Work request: Your output must match the records below character for character.

··· Data for analysis
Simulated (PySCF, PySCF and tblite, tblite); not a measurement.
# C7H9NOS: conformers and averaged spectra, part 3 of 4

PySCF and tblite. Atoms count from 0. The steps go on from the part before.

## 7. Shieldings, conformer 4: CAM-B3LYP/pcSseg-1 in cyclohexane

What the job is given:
······

Worked solution:
Simulated (PySCF, PySCF and tblite, tblite); not a measurement.
# C7H9NOS: conformers and averaged spectra, part 3 of 4

PySCF and tblite. Atoms count from 0. The steps go on from the part before.

## 7. Shieldings, conformer 4: CAM-B3LYP/pcSseg-1 in cyclohexane

What the job is given:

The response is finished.